_ _ _ _ _ _ _
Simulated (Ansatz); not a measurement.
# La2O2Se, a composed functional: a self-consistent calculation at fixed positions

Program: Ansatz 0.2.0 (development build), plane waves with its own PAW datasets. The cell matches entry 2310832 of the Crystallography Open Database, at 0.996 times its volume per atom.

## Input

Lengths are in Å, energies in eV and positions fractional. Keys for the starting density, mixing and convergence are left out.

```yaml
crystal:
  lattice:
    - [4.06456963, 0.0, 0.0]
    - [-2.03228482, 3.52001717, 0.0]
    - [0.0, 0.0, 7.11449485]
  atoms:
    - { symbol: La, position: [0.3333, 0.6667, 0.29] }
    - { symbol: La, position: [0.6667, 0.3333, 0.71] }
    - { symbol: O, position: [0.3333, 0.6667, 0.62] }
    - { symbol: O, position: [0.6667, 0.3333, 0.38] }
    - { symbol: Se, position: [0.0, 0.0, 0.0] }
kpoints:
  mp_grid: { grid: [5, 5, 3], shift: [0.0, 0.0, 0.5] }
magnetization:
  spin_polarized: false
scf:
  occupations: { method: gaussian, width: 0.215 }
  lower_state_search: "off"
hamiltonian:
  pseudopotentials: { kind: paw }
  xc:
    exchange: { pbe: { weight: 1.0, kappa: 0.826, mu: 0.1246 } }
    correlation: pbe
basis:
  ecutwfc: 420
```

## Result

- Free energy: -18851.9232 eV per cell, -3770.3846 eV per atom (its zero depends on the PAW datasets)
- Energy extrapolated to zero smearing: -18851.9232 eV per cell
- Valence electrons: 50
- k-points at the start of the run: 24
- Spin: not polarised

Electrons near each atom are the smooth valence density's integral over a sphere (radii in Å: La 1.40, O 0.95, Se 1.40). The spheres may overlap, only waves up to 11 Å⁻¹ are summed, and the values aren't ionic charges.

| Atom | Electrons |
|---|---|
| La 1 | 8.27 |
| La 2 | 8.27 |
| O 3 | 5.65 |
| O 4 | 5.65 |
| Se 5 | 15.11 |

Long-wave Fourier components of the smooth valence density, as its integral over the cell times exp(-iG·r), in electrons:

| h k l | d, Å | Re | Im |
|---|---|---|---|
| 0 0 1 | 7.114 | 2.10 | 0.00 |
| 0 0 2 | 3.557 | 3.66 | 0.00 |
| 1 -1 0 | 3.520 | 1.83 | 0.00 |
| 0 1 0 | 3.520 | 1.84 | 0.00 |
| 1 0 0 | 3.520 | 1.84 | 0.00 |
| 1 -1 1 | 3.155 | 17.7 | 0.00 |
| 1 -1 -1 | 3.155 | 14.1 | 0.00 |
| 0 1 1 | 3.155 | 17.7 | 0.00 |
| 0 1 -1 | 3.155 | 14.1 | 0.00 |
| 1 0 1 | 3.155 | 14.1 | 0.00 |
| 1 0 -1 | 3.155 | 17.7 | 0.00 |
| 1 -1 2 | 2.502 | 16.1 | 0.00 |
_ _ _ _ _ _ _

▸ Required action
Reproduce only what lies between the start of the listing above and the end of the line containing "-1 | 3.155 | 17.7 | 0.00 |", keeping every line exact.

▸ Response
Simulated (Ansatz); not a measurement.
# La2O2Se, a composed functional: a self-consistent calculation at fixed positions

Program: Ansatz 0.2.0 (development build), plane waves with its own PAW datasets. The cell matches entry 2310832 of the Crystallography Open Database, at 0.996 times its volume per atom.

## Input

Lengths are in Å, energies in eV and positions fractional. Keys for the starting density, mixing and convergence are left out.

```yaml
crystal:
  lattice:
    - [4.06456963, 0.0, 0.0]
    - [-2.03228482, 3.52001717, 0.0]
    - [0.0, 0.0, 7.11449485]
  atoms:
    - { symbol: La, position: [0.3333, 0.6667, 0.29] }
    - { symbol: La, position: [0.6667, 0.3333, 0.71] }
    - { symbol: O, position: [0.3333, 0.6667, 0.62] }
    - { symbol: O, position: [0.6667, 0.3333, 0.38] }
    - { symbol: Se, position: [0.0, 0.0, 0.0] }
kpoints:
  mp_grid: { grid: [5, 5, 3], shift: [0.0, 0.0, 0.5] }
magnetization:
  spin_polarized: false
scf:
  occupations: { method: gaussian, width: 0.215 }
  lower_state_search: "off"
hamiltonian:
  pseudopotentials: { kind: paw }
  xc:
    exchange: { pbe: { weight: 1.0, kappa: 0.826, mu: 0.1246 } }
    correlation: pbe
basis:
  ecutwfc: 420
```

## Result

- Free energy: -18851.9232 eV per cell, -3770.3846 eV per atom (its zero depends on the PAW datasets)
- Energy extrapolated to zero smearing: -18851.9232 eV per cell
- Valence electrons: 50
- k-points at the start of the run: 24
- Spin: not polarised

Electrons near each atom are the smooth valence density's integral over a sphere (radii in Å: La 1.40, O 0.95, Se 1.40). The spheres may overlap, only waves up to 11 Å⁻¹ are summed, and the values aren't ionic charges.

| Atom | Electrons |
|---|---|
| La 1 | 8.27 |
| La 2 | 8.27 |
| O 3 | 5.65 |
| O 4 | 5.65 |
| Se 5 | 15.11 |

Long-wave Fourier components of the smooth valence density, as its integral over the cell times exp(-iG·r), in electrons:

| h k l | d, Å | Re | Im |
|---|---|---|---|
| 0 0 1 | 7.114 | 2.10 | 0.00 |
| 0 0 2 | 3.557 | 3.66 | 0.00 |
| 1 -1 0 | 3.520 | 1.83 | 0.00 |
| 0 1 0 | 3.520 | 1.84 | 0.00 |
| 1 0 0 | 3.520 | 1.84 | 0.00 |
| 1 -1 1 | 3.155 | 17.7 | 0.00 |
| 1 -1 -1 | 3.155 | 14.1 | 0.00 |
| 0 1 1 | 3.155 | 17.7 | 0.00 |
| 0 1 -1 | 3.155 | 14.1 | 0.00 |
| 1 0 1 | 3.155 | 14.1 | 0.00 |
| 1 0 -1 | 3.155 | 17.7 | 0.00 |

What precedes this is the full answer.